| Material provided |
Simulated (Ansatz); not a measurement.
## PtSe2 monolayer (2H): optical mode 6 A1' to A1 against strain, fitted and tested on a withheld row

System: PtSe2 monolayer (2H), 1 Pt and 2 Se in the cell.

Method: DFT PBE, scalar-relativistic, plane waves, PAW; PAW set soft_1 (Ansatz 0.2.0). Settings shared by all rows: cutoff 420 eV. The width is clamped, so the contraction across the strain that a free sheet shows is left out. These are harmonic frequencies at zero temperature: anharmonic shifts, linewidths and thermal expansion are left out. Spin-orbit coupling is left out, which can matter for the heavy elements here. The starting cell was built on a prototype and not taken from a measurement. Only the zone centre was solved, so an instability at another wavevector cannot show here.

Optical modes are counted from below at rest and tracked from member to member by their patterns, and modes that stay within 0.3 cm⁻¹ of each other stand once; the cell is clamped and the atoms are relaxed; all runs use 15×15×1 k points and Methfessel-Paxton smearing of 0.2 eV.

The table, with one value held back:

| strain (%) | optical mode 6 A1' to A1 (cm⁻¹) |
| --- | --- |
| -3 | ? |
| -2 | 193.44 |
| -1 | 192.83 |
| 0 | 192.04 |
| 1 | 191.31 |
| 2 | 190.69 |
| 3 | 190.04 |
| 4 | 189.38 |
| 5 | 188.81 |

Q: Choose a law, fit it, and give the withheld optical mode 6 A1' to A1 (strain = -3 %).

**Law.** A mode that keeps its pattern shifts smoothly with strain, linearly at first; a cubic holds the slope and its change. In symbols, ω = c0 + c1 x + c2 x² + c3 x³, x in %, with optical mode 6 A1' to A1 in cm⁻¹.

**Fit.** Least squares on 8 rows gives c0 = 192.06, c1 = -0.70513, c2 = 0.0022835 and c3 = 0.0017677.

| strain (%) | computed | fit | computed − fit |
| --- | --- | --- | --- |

| Required action |
Transcribe each line of the data above, unaltered, from the one where "Method: DFT PBE, scalar-relativistic, plane" appears to the one where "computed − fit |" appears, inclusive of both.

| Task answer |
Method: DFT PBE, scalar-relativistic, plane waves, PAW; PAW set soft_1 (Ansatz 0.2.0). Settings shared by all rows: cutoff 420 eV. The width is clamped, so the contraction across the strain that a free sheet shows is left out. These are harmonic frequencies at zero temperature: anharmonic shifts, linewidths and thermal expansion are left out. Spin-orbit coupling is left out, which can matter for the heavy elements here. The starting cell was built on a prototype and not taken from a measurement. Only the zone centre was solved, so an instability at another wavevector cannot show here.

Optical modes are counted from below at rest and tracked from member to member by their patterns, and modes that stay within 0.3 cm⁻¹ of each other stand once; the cell is clamped and the atoms are relaxed; all runs use 15×15×1 k points and Methfessel-Paxton smearing of 0.2 eV.

The table, with one value held back:

| strain (%) | optical mode 6 A1' to A1 (cm⁻¹) |
| --- | --- |
| -3 | ? |
| -2 | 193.44 |
| -1 | 192.83 |
| 0 | 192.04 |
| 1 | 191.31 |
| 2 | 190.69 |
| 3 | 190.04 |
| 4 | 189.38 |
| 5 | 188.81 |

Q: Choose a law, fit it, and give the withheld optical mode 6 A1' to A1 (strain = -3 %).

**Law.** A mode that keeps its pattern shifts smoothly with strain, linearly at first; a cubic holds the slope and its change. In symbols, ω = c0 + c1 x + c2 x² + c3 x³, x in %, with optical mode 6 A1' to A1 in cm⁻¹.

**Fit.** Least squares on 8 rows gives c0 = 192.06, c1 = -0.70513, c2 = 0.0022835 and c3 = 0.0017677.

| strain (%) | computed | fit | computed − fit |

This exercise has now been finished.